- _ASSIGNMENT_
Begin at the top of the records and copy each line exactly. The line containing "Method: DFT PBE, scalar-relativistic, plane" is the last one to include.

- _SUPPLIED INFORMATION_
◆ ◆ ◆ ◆ ◆ ◆ ◆
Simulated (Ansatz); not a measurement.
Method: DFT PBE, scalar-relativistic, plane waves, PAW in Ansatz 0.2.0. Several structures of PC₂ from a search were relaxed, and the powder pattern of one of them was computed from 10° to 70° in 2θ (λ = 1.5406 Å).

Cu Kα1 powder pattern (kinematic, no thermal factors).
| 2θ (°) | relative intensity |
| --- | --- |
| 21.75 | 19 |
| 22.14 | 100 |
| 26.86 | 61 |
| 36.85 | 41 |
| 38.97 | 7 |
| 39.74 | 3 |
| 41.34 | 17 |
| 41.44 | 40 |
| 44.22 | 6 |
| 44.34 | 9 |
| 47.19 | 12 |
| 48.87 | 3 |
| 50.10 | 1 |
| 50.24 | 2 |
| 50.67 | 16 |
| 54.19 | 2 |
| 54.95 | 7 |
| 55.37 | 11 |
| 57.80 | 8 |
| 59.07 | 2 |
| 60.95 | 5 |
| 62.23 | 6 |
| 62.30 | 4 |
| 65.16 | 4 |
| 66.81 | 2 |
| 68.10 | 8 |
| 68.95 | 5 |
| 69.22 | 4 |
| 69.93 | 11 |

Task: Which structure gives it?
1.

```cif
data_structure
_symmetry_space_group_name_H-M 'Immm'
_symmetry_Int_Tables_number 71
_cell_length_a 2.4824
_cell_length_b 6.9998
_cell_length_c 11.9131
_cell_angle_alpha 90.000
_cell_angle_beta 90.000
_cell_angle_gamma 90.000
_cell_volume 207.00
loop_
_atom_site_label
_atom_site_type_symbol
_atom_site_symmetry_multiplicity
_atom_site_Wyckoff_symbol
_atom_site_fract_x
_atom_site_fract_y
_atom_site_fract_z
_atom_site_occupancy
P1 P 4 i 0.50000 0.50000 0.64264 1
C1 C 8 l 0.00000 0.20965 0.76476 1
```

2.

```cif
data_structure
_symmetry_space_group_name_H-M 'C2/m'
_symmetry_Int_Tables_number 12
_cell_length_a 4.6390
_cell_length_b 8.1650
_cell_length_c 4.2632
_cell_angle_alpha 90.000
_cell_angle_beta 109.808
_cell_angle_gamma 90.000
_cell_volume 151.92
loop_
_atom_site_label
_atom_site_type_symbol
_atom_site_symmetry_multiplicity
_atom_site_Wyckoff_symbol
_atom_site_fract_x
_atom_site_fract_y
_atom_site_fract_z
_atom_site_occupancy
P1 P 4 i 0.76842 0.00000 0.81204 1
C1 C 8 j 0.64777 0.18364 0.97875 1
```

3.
◆ ◆ ◆ ◆ ◆ ◆ ◆

- _RESPONSE_
Simulated (Ansatz); not a measurement.
Method: DFT PBE, scalar-relativistic, plane waves, PAW in Ansatz 0.2.0. Several structures of PC₂ from a search were relaxed, and the powder pattern of one of them was computed from 10° to 70° in 2θ (λ = 1.5406 Å).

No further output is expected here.